'''

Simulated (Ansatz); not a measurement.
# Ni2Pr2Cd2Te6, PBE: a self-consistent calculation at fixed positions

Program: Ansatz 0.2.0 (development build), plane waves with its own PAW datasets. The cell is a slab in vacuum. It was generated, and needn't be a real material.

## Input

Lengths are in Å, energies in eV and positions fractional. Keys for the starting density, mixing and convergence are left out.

'''

### Requirement:
Look above and repeat, character for character, the lines from the first one to the line with "# Ni2Pr2Cd2Te6, PBE: a", counting both.

### Written solution:
Simulated (Ansatz); not a measurement.
# Ni2Pr2Cd2Te6, PBE: a self-consistent calculation at fixed positions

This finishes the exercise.